#### [WORK TASK]
Give all of the records again. Match them exactly.

★ ★ ★ ★ ★

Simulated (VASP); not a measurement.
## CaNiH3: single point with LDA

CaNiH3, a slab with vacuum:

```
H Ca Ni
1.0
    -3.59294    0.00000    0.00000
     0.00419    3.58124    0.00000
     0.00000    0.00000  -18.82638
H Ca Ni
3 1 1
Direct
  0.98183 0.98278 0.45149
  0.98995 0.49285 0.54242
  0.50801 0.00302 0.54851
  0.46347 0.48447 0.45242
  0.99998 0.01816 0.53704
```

★ ★ ★ ★ ★

#### [WRITTEN RESPONSE]
Simulated (VASP); not a measurement.
## CaNiH3: single point with LDA

CaNiH3, a slab with vacuum:

```
H Ca Ni
1.0
    -3.59294    0.00000    0.00000
     0.00419    3.58124    0.00000
     0.00000    0.00000  -18.82638
H Ca Ni
3 1 1
Direct
  0.98183 0.98278 0.45149
  0.98995 0.49285 0.54242
  0.50801 0.00302 0.54851
  0.46347 0.48447 0.45242
  0.99998 0.01816 0.53704
```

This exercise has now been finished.